# DATASET RECORDS
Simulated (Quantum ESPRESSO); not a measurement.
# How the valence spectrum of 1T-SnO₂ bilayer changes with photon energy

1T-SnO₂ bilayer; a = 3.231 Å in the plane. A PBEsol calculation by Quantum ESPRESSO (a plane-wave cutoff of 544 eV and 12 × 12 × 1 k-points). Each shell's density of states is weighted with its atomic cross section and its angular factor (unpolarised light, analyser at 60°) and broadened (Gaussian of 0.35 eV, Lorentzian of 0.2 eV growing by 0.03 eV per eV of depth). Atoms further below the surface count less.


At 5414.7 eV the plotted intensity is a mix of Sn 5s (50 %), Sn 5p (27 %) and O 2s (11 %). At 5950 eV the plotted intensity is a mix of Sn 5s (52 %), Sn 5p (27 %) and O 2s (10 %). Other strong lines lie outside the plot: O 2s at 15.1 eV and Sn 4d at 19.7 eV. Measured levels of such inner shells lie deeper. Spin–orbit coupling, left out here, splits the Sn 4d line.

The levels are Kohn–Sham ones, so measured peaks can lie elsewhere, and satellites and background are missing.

# WORK INSTRUCTION
In the entries above, one line contains "# How the valence" and another contains "1T-SnO₂ bilayer; a". Reproduce exactly those two lines and the lines between them, nothing else.

# YOUR SOLUTION
# How the valence spectrum of 1T-SnO₂ bilayer changes with photon energy

1T-SnO₂ bilayer; a = 3.231 Å in the plane. A PBEsol calculation by Quantum ESPRESSO (a plane-wave cutoff of 544 eV and 12 × 12 × 1 k-points). Each shell's density of states is weighted with its atomic cross section and its angular factor (unpolarised light, analyser at 60°) and broadened (Gaussian of 0.35 eV, Lorentzian of 0.2 eV growing by 0.03 eV per eV of depth). Atoms further below the surface count less.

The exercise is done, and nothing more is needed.